_ _ _ _
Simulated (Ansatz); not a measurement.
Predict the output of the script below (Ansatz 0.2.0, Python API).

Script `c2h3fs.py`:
_ _ _ _

## Work task:
Each record above needs to be given again exactly as written.

## Answer area:
Simulated (Ansatz); not a measurement.
Predict the output of the script below (Ansatz 0.2.0, Python API).

Script `c2h3fs.py`:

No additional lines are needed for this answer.